-- -- --
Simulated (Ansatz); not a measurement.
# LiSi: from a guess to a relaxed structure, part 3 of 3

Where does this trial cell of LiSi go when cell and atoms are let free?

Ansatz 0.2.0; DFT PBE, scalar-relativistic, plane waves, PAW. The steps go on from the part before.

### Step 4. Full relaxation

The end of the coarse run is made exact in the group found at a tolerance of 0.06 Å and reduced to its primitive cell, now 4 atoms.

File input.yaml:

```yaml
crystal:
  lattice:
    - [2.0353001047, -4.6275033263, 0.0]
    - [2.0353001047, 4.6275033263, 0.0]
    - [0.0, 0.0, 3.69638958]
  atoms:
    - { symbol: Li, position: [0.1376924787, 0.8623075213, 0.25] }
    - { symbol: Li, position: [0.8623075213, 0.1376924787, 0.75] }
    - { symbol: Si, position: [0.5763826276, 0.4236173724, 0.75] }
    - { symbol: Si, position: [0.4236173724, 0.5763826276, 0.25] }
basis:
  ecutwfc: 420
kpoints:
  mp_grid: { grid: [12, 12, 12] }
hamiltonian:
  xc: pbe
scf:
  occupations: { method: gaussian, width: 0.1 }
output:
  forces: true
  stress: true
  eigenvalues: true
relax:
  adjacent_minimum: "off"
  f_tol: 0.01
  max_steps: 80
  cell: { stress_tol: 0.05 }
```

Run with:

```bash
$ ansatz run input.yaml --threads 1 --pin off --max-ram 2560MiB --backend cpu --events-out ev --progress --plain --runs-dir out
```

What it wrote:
-- -- --

WORK ITEM: Repeat exactly the lines from the first line of the records above through the line containing "### Step 4. Full relaxation", both included, and nothing else.

RESPONSE AREA:
Simulated (Ansatz); not a measurement.
# LiSi: from a guess to a relaxed structure, part 3 of 3

Where does this trial cell of LiSi go when cell and atoms are let free?

Ansatz 0.2.0; DFT PBE, scalar-relativistic, plane waves, PAW. The steps go on from the part before.

### Step 4. Full relaxation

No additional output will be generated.